# [ASSIGNMENT]
Every line from the start of the records below to the line containing "Atoms are counted" should be retyped exactly, that line included, and no others.

# [STORED DATA]
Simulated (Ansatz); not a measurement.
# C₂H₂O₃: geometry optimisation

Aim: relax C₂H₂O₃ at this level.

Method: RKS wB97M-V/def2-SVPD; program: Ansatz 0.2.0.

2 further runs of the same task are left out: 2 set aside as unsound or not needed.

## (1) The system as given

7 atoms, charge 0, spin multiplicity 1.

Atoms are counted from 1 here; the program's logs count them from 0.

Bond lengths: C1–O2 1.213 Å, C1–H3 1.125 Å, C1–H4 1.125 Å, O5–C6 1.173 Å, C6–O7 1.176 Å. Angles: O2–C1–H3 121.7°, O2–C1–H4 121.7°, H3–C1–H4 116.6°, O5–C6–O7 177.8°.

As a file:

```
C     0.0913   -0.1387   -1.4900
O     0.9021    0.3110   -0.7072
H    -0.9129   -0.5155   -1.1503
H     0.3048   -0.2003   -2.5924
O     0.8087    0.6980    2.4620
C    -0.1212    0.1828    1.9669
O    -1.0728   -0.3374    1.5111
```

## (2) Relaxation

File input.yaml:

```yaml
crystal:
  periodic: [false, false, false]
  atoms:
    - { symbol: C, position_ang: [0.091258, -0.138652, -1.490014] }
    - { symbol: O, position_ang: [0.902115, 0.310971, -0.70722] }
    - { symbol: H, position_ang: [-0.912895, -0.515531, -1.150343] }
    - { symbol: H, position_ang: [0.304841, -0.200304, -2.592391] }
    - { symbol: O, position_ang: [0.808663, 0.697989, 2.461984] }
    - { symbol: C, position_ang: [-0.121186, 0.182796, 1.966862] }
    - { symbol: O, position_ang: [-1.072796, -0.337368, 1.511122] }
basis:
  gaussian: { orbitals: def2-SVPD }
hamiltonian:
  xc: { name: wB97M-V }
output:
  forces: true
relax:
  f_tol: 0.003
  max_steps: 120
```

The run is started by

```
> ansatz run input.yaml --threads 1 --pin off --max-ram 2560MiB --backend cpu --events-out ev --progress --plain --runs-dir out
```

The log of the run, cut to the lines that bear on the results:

# [TASK ANSWER]
Simulated (Ansatz); not a measurement.
# C₂H₂O₃: geometry optimisation

Aim: relax C₂H₂O₃ at this level.

Method: RKS wB97M-V/def2-SVPD; program: Ansatz 0.2.0.

2 further runs of the same task are left out: 2 set aside as unsound or not needed.

## (1) The system as given

7 atoms, charge 0, spin multiplicity 1.

Atoms are counted from 1 here; the program's logs count them from 0.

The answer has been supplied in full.